═══

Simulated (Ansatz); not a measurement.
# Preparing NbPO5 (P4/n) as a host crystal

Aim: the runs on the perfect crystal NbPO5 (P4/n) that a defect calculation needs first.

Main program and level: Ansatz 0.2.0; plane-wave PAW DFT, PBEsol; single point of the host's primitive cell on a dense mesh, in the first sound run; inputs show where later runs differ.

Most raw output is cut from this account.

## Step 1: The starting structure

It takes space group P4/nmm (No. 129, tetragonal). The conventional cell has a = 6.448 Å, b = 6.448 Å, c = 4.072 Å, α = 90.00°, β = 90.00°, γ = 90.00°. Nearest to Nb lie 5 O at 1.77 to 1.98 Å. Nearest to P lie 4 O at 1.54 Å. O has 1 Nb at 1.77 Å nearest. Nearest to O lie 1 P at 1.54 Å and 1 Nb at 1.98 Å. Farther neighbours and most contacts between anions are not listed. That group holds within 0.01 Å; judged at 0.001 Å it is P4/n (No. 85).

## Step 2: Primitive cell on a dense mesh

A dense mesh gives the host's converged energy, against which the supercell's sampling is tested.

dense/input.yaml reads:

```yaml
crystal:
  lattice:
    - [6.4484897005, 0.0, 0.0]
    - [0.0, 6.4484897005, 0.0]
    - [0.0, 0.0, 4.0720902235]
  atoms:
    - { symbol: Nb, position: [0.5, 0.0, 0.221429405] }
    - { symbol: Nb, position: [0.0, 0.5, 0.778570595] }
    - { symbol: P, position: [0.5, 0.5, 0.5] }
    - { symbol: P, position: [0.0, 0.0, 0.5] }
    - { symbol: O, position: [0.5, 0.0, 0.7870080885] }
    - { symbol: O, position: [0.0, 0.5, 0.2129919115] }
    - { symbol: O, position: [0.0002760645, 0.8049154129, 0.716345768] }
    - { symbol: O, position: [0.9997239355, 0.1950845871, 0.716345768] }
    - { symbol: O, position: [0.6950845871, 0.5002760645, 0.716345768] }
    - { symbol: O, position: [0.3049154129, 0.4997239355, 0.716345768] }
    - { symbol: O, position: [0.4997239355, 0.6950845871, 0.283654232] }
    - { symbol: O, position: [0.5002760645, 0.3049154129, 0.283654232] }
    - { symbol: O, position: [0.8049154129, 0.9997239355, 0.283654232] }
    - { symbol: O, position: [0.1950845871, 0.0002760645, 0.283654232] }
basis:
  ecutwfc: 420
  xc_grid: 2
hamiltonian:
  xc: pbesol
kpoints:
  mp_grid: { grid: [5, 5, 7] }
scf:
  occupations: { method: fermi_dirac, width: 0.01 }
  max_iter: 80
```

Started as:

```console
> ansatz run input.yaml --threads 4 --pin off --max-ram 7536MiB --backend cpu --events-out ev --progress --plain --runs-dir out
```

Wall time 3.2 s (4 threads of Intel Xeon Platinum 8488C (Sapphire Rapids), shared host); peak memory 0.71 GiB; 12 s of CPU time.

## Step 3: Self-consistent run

═══

*WORK ORDER*. Would you copy, word for word, only the lines from the start of the listing to the one that contains "## Step 1: The starting structure", both included?

*WORKED SOLUTION*.
Simulated (Ansatz); not a measurement.
# Preparing NbPO5 (P4/n) as a host crystal

Aim: the runs on the perfect crystal NbPO5 (P4/n) that a defect calculation needs first.

Main program and level: Ansatz 0.2.0; plane-wave PAW DFT, PBEsol; single point of the host's primitive cell on a dense mesh, in the first sound run; inputs show where later runs differ.

Most raw output is cut from this account.

## Step 1: The starting structure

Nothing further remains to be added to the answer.